WORK ITEM =
Would you copy the material below word for word, beginning with its first line and ending with the line that contains "### 1 The structure to begin with"?

SUPPLIED DATA =
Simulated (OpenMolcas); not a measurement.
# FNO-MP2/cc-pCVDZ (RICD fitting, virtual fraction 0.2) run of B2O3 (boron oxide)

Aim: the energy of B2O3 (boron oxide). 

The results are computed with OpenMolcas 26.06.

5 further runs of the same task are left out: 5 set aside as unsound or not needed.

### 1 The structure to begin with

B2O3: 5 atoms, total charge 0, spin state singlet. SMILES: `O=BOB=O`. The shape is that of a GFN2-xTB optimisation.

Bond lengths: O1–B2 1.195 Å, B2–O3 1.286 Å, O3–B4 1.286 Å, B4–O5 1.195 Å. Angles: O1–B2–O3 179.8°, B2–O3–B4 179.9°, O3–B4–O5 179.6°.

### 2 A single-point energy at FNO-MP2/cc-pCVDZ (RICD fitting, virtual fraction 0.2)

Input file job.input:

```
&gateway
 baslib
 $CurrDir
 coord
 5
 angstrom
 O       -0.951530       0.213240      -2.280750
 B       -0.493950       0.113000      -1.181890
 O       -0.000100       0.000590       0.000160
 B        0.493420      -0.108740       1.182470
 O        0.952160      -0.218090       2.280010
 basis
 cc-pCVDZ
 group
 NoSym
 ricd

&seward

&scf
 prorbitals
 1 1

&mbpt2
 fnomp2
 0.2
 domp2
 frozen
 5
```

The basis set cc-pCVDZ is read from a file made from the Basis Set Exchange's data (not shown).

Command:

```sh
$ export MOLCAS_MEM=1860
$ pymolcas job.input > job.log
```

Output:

RESULT =
Simulated (OpenMolcas); not a measurement.
# FNO-MP2/cc-pCVDZ (RICD fitting, virtual fraction 0.2) run of B2O3 (boron oxide)

Aim: the energy of B2O3 (boron oxide). 

The results are computed with OpenMolcas 26.06.

5 further runs of the same task are left out: 5 set aside as unsound or not needed.

### 1 The structure to begin with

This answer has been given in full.